= Brief =
Return the lines exactly as they stand, from the first of the material through the line containing "Static lattice: no".

══ Dataset entries ══

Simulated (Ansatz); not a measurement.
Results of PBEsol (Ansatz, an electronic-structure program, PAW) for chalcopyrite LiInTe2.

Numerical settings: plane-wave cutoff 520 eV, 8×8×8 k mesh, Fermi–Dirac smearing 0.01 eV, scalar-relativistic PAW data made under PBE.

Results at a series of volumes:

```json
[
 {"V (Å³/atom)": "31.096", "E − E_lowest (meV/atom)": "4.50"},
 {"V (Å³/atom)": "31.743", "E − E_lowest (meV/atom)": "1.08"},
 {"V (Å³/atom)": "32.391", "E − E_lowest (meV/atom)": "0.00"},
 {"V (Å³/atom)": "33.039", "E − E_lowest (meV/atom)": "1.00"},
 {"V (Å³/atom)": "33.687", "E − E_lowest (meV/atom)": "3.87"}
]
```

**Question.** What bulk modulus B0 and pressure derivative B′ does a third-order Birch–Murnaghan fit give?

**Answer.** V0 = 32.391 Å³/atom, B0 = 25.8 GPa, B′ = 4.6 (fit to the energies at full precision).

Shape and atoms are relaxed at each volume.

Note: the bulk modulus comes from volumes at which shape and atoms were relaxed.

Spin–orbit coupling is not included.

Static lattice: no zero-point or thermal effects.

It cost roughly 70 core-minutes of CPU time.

═══

= Your response =
Simulated (Ansatz); not a measurement.
Results of PBEsol (Ansatz, an electronic-structure program, PAW) for chalcopyrite LiInTe2.

Numerical settings: plane-wave cutoff 520 eV, 8×8×8 k mesh, Fermi–Dirac smearing 0.01 eV, scalar-relativistic PAW data made under PBE.

Results at a series of volumes:

```json
[
 {"V (Å³/atom)": "31.096", "E − E_lowest (meV/atom)": "4.50"},
 {"V (Å³/atom)": "31.743", "E − E_lowest (meV/atom)": "1.08"},
 {"V (Å³/atom)": "32.391", "E − E_lowest (meV/atom)": "0.00"},
 {"V (Å³/atom)": "33.039", "E − E_lowest (meV/atom)": "1.00"},
 {"V (Å³/atom)": "33.687", "E − E_lowest (meV/atom)": "3.87"}
]
```

**Question.** What bulk modulus B0 and pressure derivative B′ does a third-order Birch–Murnaghan fit give?

**Answer.** V0 = 32.391 Å³/atom, B0 = 25.8 GPa, B′ = 4.6 (fit to the energies at full precision).

Shape and atoms are relaxed at each volume.

Note: the bulk modulus comes from volumes at which shape and atoms were relaxed.

Spin–orbit coupling is not included.

Static lattice: no zero-point or thermal effects.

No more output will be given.